Work task
Starting at the line that contains "the withheld values?" and ending at the line that contains "[1] induced dipole", the lines below are to be given again exactly, with nothing added.

************
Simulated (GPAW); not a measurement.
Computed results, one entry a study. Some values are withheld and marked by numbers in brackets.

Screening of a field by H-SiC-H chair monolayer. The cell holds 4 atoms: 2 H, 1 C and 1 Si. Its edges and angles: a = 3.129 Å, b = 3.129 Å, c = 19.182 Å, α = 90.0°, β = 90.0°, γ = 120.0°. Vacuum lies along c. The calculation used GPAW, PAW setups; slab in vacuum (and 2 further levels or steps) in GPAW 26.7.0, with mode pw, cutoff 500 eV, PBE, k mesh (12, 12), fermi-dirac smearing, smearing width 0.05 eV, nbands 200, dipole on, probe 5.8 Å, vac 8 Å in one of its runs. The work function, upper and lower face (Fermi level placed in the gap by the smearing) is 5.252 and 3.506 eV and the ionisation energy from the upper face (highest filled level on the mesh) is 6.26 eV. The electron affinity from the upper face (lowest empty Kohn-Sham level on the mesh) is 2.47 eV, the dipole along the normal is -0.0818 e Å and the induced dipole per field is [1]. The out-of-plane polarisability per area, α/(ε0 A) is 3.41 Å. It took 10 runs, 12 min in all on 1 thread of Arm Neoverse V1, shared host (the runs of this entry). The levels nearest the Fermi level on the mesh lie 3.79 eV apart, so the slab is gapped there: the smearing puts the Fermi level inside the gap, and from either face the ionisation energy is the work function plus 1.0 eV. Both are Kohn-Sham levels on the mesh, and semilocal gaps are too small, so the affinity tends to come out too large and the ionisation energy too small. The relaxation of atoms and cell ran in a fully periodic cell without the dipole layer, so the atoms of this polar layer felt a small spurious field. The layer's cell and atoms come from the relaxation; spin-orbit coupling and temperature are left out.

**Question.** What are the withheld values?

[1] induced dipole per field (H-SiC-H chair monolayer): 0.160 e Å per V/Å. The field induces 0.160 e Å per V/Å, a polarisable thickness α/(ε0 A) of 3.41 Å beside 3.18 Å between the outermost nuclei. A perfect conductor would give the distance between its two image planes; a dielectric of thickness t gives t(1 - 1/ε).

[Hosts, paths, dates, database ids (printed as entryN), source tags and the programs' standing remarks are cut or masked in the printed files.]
************

Written solution
**Question.** What are the withheld values?

[1] induced dipole per field (H-SiC-H chair monolayer): 0.160 e Å per V/Å. The field induces 0.160 e Å per V/Å, a polarisable thickness α/(ε0 A) of 3.41 Å beside 3.18 Å between the outermost nuclei. A perfect conductor would give the distance between its two image planes; a dielectric of thickness t gives t(1 - 1/ε).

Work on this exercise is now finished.